Print out the records that follow, exactly and completely.

══════

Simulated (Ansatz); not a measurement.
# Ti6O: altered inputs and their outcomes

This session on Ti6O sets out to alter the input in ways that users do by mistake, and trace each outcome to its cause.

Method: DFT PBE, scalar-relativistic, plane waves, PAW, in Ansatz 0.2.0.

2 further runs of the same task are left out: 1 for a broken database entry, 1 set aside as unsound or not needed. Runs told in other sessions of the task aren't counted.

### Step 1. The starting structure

══════

**Solution:**
Simulated (Ansatz); not a measurement.
# Ti6O: altered inputs and their outcomes

This session on Ti6O sets out to alter the input in ways that users do by mistake, and trace each outcome to its cause.

Method: DFT PBE, scalar-relativistic, plane waves, PAW, in Ansatz 0.2.0.

2 further runs of the same task are left out: 1 for a broken database entry, 1 set aside as unsound or not needed. Runs told in other sessions of the task aren't counted.

### Step 1. The starting structure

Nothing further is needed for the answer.